□ □ □

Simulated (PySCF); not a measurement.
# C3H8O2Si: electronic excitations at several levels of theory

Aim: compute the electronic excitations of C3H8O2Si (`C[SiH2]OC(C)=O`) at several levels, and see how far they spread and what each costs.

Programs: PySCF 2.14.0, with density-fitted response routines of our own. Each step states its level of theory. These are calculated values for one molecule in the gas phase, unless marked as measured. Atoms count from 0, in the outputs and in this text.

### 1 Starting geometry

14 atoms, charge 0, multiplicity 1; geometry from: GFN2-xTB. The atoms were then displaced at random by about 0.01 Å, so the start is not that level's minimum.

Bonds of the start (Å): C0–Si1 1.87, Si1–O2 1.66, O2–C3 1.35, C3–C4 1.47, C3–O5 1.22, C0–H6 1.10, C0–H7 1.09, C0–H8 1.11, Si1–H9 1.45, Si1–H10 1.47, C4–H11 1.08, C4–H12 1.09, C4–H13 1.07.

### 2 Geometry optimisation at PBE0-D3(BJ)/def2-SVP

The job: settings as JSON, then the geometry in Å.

□ □ □

Above are the records. Print exactly, and only, the lines from the line with "Bonds of the" to the line with "### 2 Geometry", both inclusive.

Answer box
Bonds of the start (Å): C0–Si1 1.87, Si1–O2 1.66, O2–C3 1.35, C3–C4 1.47, C3–O5 1.22, C0–H6 1.10, C0–H7 1.09, C0–H8 1.11, Si1–H9 1.45, Si1–H10 1.47, C4–H11 1.08, C4–H12 1.09, C4–H13 1.07.

### 2 Geometry optimisation at PBE0-D3(BJ)/def2-SVP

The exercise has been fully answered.